EXTRACTED ENTRIES:
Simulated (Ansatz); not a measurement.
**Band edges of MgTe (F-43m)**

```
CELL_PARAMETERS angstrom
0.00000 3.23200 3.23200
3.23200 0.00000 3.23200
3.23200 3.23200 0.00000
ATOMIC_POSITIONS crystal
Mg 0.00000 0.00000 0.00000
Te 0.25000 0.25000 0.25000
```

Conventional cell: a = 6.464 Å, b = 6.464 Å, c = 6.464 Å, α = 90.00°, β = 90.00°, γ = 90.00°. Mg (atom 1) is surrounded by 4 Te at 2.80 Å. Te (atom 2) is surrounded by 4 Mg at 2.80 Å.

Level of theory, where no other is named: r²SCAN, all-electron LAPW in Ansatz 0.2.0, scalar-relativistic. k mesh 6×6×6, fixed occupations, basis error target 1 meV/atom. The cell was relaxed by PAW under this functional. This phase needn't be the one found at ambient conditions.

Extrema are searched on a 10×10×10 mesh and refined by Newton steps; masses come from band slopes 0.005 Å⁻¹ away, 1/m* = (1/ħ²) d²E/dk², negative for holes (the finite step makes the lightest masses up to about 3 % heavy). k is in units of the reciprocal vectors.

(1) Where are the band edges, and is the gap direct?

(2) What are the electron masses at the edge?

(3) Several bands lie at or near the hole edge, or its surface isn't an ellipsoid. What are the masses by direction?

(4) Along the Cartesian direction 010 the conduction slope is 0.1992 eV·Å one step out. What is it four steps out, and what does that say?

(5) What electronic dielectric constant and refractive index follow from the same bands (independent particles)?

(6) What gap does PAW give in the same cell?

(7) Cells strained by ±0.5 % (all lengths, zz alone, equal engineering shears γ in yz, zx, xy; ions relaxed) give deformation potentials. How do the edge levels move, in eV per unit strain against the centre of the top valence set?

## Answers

REQUIRED ACTION:
Your answer must be the lines above, unchanged, from the first one through the line that holds "(7) Cells strained", inclusive, and no others.

ANSWER SECTION:
Simulated (Ansatz); not a measurement.
**Band edges of MgTe (F-43m)**

```
CELL_PARAMETERS angstrom
0.00000 3.23200 3.23200
3.23200 0.00000 3.23200
3.23200 3.23200 0.00000
ATOMIC_POSITIONS crystal
Mg 0.00000 0.00000 0.00000
Te 0.25000 0.25000 0.25000
```

Conventional cell: a = 6.464 Å, b = 6.464 Å, c = 6.464 Å, α = 90.00°, β = 90.00°, γ = 90.00°. Mg (atom 1) is surrounded by 4 Te at 2.80 Å. Te (atom 2) is surrounded by 4 Mg at 2.80 Å.

Level of theory, where no other is named: r²SCAN, all-electron LAPW in Ansatz 0.2.0, scalar-relativistic. k mesh 6×6×6, fixed occupations, basis error target 1 meV/atom. The cell was relaxed by PAW under this functional. This phase needn't be the one found at ambient conditions.

Extrema are searched on a 10×10×10 mesh and refined by Newton steps; masses come from band slopes 0.005 Å⁻¹ away, 1/m* = (1/ħ²) d²E/dk², negative for holes (the finite step makes the lightest masses up to about 3 % heavy). k is in units of the reciprocal vectors.

(1) Where are the band edges, and is the gap direct?

(2) What are the electron masses at the edge?

(3) Several bands lie at or near the hole edge, or its surface isn't an ellipsoid. What are the masses by direction?

(4) Along the Cartesian direction 010 the conduction slope is 0.1992 eV·Å one step out. What is it four steps out, and what does that say?

(5) What electronic dielectric constant and refractive index follow from the same bands (independent particles)?

(6) What gap does PAW give in the same cell?

(7) Cells strained by ±0.5 % (all lengths, zz alone, equal engineering shears γ in yz, zx, xy; ions relaxed) give deformation potentials. How do the edge levels move, in eV per unit strain against the centre of the top valence set?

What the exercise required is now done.